┄┄┄┄┄┄

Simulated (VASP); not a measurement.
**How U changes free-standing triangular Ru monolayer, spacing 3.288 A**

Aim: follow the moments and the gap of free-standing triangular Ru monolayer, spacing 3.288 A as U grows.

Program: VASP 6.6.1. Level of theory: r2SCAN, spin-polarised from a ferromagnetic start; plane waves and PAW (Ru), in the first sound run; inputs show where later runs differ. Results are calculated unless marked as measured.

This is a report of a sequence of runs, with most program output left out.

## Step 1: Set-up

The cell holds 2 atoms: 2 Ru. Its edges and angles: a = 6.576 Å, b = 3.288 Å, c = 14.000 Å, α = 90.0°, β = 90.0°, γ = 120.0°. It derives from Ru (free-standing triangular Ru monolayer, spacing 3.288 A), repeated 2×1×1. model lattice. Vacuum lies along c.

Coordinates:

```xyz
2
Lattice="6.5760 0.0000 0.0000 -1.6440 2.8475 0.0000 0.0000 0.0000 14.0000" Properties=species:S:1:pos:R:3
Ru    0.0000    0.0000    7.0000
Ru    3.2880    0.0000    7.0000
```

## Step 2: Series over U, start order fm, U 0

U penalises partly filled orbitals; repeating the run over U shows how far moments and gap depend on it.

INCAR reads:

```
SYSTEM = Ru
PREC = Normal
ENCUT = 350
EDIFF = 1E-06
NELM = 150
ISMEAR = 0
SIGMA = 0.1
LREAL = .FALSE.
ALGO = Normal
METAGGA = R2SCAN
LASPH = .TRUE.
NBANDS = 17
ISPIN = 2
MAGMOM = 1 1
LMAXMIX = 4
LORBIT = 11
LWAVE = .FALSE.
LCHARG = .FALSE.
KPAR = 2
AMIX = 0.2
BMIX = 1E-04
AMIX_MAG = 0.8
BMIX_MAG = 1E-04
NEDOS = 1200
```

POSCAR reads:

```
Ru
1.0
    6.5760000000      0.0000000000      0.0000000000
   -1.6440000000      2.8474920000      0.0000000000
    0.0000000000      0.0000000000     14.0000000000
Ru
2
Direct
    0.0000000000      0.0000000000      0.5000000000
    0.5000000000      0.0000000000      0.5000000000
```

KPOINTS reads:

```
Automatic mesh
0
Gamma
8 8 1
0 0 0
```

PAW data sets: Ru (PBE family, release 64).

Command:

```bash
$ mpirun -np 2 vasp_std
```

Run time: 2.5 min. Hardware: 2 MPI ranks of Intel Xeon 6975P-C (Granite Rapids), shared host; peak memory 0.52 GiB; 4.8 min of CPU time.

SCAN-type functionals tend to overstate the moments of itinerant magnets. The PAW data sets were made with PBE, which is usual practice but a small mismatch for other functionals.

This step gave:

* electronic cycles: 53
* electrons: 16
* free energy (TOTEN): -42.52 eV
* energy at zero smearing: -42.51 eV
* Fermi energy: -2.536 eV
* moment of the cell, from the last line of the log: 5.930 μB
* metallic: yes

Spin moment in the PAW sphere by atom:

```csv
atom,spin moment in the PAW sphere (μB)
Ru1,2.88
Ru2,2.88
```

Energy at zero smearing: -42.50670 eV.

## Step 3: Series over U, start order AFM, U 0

┄┄┄┄┄┄

• [Action item]:
Look above for the line holding "PAW data sets: Ru (PBE family, release 64)." and the line holding "Energy at zero smearing: -42.50670 eV.", then output exactly those two lines and every line between them, nothing more.

• [Task solution]:
PAW data sets: Ru (PBE family, release 64).

Command:

```bash
$ mpirun -np 2 vasp_std
```

Run time: 2.5 min. Hardware: 2 MPI ranks of Intel Xeon 6975P-C (Granite Rapids), shared host; peak memory 0.52 GiB; 4.8 min of CPU time.

SCAN-type functionals tend to overstate the moments of itinerant magnets. The PAW data sets were made with PBE, which is usual practice but a small mismatch for other functionals.

This step gave:

* electronic cycles: 53
* electrons: 16
* free energy (TOTEN): -42.52 eV
* energy at zero smearing: -42.51 eV
* Fermi energy: -2.536 eV
* moment of the cell, from the last line of the log: 5.930 μB
* metallic: yes

Spin moment in the PAW sphere by atom:

```csv
atom,spin moment in the PAW sphere (μB)
Ru1,2.88
Ru2,2.88
```

Energy at zero smearing: -42.50670 eV.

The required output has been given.